Segment Start: RECORDED INFORMATION
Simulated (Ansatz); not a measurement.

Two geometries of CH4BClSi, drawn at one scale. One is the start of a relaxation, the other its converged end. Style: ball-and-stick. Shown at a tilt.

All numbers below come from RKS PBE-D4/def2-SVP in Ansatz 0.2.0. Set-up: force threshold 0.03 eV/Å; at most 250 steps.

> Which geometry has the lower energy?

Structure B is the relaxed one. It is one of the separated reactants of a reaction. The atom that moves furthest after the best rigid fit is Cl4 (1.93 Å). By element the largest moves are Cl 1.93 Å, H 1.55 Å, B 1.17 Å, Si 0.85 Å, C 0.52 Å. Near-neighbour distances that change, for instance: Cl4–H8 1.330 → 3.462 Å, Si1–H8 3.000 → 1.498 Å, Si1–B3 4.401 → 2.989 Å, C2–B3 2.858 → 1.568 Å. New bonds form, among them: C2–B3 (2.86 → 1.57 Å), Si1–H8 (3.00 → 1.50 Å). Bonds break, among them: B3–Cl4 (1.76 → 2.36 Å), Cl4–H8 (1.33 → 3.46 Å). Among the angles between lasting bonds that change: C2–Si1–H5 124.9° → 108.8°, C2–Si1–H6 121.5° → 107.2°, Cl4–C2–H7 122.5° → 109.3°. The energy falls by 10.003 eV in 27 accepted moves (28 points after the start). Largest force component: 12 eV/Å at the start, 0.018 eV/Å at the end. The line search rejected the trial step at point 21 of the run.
Segment End: RECORDED INFORMATION

Each line above should be copied exactly, with no line missing.

Simulated (Ansatz); not a measurement.

Two geometries of CH4BClSi, drawn at one scale. One is the start of a relaxation, the other its converged end. Style: ball-and-stick. Shown at a tilt.

All numbers below come from RKS PBE-D4/def2-SVP in Ansatz 0.2.0. Set-up: force threshold 0.03 eV/Å; at most 250 steps.

> Which geometry has the lower energy?

Structure B is the relaxed one. It is one of the separated reactants of a reaction. The atom that moves furthest after the best rigid fit is Cl4 (1.93 Å). By element the largest moves are Cl 1.93 Å, H 1.55 Å, B 1.17 Å, Si 0.85 Å, C 0.52 Å. Near-neighbour distances that change, for instance: Cl4–H8 1.330 → 3.462 Å, Si1–H8 3.000 → 1.498 Å, Si1–B3 4.401 → 2.989 Å, C2–B3 2.858 → 1.568 Å. New bonds form, among them: C2–B3 (2.86 → 1.57 Å), Si1–H8 (3.00 → 1.50 Å). Bonds break, among them: B3–Cl4 (1.76 → 2.36 Å), Cl4–H8 (1.33 → 3.46 Å). Among the angles between lasting bonds that change: C2–Si1–H5 124.9° → 108.8°, C2–Si1–H6 121.5° → 107.2°, Cl4–C2–H7 122.5° → 109.3°. The energy falls by 10.003 eV in 27 accepted moves (28 points after the start). Largest force component: 12 eV/Å at the start, 0.018 eV/Å at the end. The line search rejected the trial step at point 21 of the run.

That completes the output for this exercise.